■ BRIEF: Repeat every line of the following material exactly.

■ RAW DATA:
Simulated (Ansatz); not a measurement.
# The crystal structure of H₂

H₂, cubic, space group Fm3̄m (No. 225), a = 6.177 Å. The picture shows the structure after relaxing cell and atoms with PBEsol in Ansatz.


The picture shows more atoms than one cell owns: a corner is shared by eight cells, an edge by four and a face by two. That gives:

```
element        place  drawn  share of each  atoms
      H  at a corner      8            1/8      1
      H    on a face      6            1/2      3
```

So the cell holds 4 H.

■ SOLUTION:
Simulated (Ansatz); not a measurement.
# The crystal structure of H₂

H₂, cubic, space group Fm3̄m (No. 225), a = 6.177 Å. The picture shows the structure after relaxing cell and atoms with PBEsol in Ansatz.


The picture shows more atoms than one cell owns: a corner is shared by eight cells, an edge by four and a face by two. That gives:

```
element        place  drawn  share of each  atoms
      H  at a corner      8            1/8      1
      H    on a face      6            1/2      3
```

So the cell holds 4 H.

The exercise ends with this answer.